ASSIGNED TASK
Below are some records. Return exactly the lines from the one with "Se2–C1–H6 | 110.6 |" to the one with "H6–C1–H8 | 110.7 |", and nothing else.

RECORDED DATA
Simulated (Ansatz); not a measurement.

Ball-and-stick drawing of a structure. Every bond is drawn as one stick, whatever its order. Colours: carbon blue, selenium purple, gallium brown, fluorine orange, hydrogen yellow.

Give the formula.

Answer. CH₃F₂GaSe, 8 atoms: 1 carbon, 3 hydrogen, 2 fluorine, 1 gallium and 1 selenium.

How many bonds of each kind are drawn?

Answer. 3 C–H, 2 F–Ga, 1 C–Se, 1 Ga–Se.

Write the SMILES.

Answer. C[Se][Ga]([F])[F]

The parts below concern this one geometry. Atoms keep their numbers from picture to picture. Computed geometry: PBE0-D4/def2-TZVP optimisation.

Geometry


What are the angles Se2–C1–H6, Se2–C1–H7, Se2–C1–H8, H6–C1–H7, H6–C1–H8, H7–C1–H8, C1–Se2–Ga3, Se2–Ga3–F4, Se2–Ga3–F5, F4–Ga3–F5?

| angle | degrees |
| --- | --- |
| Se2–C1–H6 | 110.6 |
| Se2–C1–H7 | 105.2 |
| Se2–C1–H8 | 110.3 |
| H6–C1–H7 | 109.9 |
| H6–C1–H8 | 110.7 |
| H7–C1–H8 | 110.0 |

EXERCISE RESULT
| Se2–C1–H6 | 110.6 |
| Se2–C1–H7 | 105.2 |
| Se2–C1–H8 | 110.3 |
| H6–C1–H7 | 109.9 |
| H6–C1–H8 | 110.7 |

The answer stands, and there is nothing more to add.